» **Data to examine**
================================

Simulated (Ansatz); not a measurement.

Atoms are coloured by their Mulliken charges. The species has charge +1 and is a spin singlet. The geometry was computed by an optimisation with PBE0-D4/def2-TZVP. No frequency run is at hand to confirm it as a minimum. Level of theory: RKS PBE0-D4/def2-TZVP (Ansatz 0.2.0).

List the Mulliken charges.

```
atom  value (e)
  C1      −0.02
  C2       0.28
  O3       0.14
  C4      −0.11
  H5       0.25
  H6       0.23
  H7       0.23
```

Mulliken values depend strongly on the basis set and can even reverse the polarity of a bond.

================================

» **Exercise**
Please transcribe the whole listing exactly as it stands.

» **Answer section**
Simulated (Ansatz); not a measurement.

Atoms are coloured by their Mulliken charges. The species has charge +1 and is a spin singlet. The geometry was computed by an optimisation with PBE0-D4/def2-TZVP. No frequency run is at hand to confirm it as a minimum. Level of theory: RKS PBE0-D4/def2-TZVP (Ansatz 0.2.0).

List the Mulliken charges.

```
atom  value (e)
  C1      −0.02
  C2       0.28
  O3       0.14
  C4      −0.11
  H5       0.25
  H6       0.23
  H7       0.23
```

Mulliken values depend strongly on the basis set and can even reverse the polarity of a bond.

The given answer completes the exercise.